> [Work item] Every line of the material should be output exactly as written.

___

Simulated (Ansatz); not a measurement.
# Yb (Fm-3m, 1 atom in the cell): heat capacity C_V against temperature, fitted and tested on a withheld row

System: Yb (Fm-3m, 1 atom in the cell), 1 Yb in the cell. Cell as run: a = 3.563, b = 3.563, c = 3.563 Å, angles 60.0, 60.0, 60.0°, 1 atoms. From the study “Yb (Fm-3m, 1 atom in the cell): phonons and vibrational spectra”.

___

> [Expected answer]
Simulated (Ansatz); not a measurement.
# Yb (Fm-3m, 1 atom in the cell): heat capacity C_V against temperature, fitted and tested on a withheld row

System: Yb (Fm-3m, 1 atom in the cell), 1 Yb in the cell. Cell as run: a = 3.563, b = 3.563, c = 3.563 Å, angles 60.0, 60.0, 60.0°, 1 atoms. From the study “Yb (Fm-3m, 1 atom in the cell): phonons and vibrational spectra”.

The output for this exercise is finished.